════════════════════

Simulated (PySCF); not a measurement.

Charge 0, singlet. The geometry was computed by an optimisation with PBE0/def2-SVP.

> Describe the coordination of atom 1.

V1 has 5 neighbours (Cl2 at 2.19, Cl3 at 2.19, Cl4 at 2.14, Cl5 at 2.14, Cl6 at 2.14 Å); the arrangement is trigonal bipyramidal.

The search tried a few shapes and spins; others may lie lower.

════════════════════

### BRIEF
Both the first line of the data above and the line with "V1 has 5 neighbours" must be included; please return exactly those lines and the ones between them.

### RESPONSE BOX
Simulated (PySCF); not a measurement.

Charge 0, singlet. The geometry was computed by an optimisation with PBE0/def2-SVP.

> Describe the coordination of atom 1.

V1 has 5 neighbours (Cl2 at 2.19, Cl3 at 2.19, Cl4 at 2.14, Cl5 at 2.14, Cl6 at 2.14 Å); the arrangement is trigonal bipyramidal.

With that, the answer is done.